[Given data]:
::::::::::

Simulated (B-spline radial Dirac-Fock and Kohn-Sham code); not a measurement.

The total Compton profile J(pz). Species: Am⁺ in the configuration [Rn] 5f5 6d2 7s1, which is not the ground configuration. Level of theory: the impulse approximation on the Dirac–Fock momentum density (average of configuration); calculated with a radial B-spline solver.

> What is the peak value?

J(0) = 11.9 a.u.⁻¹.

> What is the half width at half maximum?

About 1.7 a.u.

::::::::::

[Work task]: Please write out the whole of the material exactly.

[Task answer]:
Simulated (B-spline radial Dirac-Fock and Kohn-Sham code); not a measurement.

The total Compton profile J(pz). Species: Am⁺ in the configuration [Rn] 5f5 6d2 7s1, which is not the ground configuration. Level of theory: the impulse approximation on the Dirac–Fock momentum density (average of configuration); calculated with a radial B-spline solver.

> What is the peak value?

J(0) = 11.9 a.u.⁻¹.

> What is the half width at half maximum?

About 1.7 a.u.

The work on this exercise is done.